## ASSIGNMENT
Retype the entries. Match them exactly.

## LISTED ENTRIES
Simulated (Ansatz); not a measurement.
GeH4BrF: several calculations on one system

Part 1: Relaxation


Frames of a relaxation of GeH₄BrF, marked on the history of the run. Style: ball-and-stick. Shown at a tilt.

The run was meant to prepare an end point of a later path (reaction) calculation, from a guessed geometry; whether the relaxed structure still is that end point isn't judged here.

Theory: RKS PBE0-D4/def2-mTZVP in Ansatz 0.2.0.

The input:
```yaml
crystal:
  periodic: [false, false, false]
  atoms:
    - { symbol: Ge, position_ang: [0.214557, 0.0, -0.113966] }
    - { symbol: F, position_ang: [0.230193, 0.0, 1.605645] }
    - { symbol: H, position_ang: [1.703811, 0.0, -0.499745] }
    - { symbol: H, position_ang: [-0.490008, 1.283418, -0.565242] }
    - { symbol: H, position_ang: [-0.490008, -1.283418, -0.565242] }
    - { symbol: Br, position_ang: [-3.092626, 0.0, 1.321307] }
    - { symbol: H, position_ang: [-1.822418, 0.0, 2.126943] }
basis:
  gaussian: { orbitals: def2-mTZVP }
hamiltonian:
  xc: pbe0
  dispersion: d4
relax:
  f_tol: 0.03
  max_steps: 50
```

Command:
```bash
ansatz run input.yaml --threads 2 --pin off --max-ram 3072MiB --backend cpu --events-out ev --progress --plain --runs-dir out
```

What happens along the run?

## TASK RESULT
Simulated (Ansatz); not a measurement.
GeH4BrF: several calculations on one system

Part 1: Relaxation


Frames of a relaxation of GeH₄BrF, marked on the history of the run. Style: ball-and-stick. Shown at a tilt.

The run was meant to prepare an end point of a later path (reaction) calculation, from a guessed geometry; whether the relaxed structure still is that end point isn't judged here.

Theory: RKS PBE0-D4/def2-mTZVP in Ansatz 0.2.0.

The input:
```yaml
crystal:
  periodic: [false, false, false]
  atoms:
    - { symbol: Ge, position_ang: [0.214557, 0.0, -0.113966] }
    - { symbol: F, position_ang: [0.230193, 0.0, 1.605645] }
    - { symbol: H, position_ang: [1.703811, 0.0, -0.499745] }
    - { symbol: H, position_ang: [-0.490008, 1.283418, -0.565242] }
    - { symbol: H, position_ang: [-0.490008, -1.283418, -0.565242] }
    - { symbol: Br, position_ang: [-3.092626, 0.0, 1.321307] }
    - { symbol: H, position_ang: [-1.822418, 0.0, 2.126943] }
basis:
  gaussian: { orbitals: def2-mTZVP }
hamiltonian:
  xc: pbe0
  dispersion: d4
relax:
  f_tol: 0.03
  max_steps: 50
```

Command:
```bash
ansatz run input.yaml --threads 2 --pin off --max-ram 3072MiB --backend cpu --events-out ev --progress --plain --runs-dir out
```

What happens along the run?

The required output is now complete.